Each record below is to be reproduced without any change.

• • •

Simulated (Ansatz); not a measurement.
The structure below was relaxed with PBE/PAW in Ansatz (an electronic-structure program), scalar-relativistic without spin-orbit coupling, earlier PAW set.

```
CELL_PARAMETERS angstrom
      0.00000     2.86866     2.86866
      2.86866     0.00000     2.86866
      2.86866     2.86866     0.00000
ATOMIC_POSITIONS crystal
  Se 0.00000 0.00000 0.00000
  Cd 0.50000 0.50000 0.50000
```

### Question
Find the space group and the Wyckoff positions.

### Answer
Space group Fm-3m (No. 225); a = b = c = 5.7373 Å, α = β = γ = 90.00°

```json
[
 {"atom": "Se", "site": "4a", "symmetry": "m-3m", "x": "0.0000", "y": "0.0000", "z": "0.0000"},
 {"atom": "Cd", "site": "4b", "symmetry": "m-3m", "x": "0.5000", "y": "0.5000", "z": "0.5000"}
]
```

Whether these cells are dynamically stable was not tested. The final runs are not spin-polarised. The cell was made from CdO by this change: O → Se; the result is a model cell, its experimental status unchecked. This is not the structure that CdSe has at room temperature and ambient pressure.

• • •

WRITTEN REPLY |
Simulated (Ansatz); not a measurement.
The structure below was relaxed with PBE/PAW in Ansatz (an electronic-structure program), scalar-relativistic without spin-orbit coupling, earlier PAW set.

```
CELL_PARAMETERS angstrom
      0.00000     2.86866     2.86866
      2.86866     0.00000     2.86866
      2.86866     2.86866     0.00000
ATOMIC_POSITIONS crystal
  Se 0.00000 0.00000 0.00000
  Cd 0.50000 0.50000 0.50000
```

### Question
Find the space group and the Wyckoff positions.

### Answer
Space group Fm-3m (No. 225); a = b = c = 5.7373 Å, α = β = γ = 90.00°

```json
[
 {"atom": "Se", "site": "4a", "symmetry": "m-3m", "x": "0.0000", "y": "0.0000", "z": "0.0000"},
 {"atom": "Cd", "site": "4b", "symmetry": "m-3m", "x": "0.5000", "y": "0.5000", "z": "0.5000"}
]
```

Whether these cells are dynamically stable was not tested. The final runs are not spin-polarised. The cell was made from CdO by this change: O → Se; the result is a model cell, its experimental status unchecked. This is not the structure that CdSe has at room temperature and ambient pressure.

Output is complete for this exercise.